*Activity*
Keeping every word the same, return the listing from its first line until the line holding "The plot shows" has been returned as well.

*Data*
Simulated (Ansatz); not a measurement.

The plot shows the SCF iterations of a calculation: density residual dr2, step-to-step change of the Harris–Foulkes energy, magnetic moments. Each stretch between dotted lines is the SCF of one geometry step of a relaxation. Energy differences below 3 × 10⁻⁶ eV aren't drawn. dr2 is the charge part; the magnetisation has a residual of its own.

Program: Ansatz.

*Your solution*
Simulated (Ansatz); not a measurement.

The plot shows the SCF iterations of a calculation: density residual dr2, step-to-step change of the Harris–Foulkes energy, magnetic moments. Each stretch between dotted lines is the SCF of one geometry step of a relaxation. Energy differences below 3 × 10⁻⁶ eV aren't drawn. dr2 is the charge part; the magnetisation has a residual of its own.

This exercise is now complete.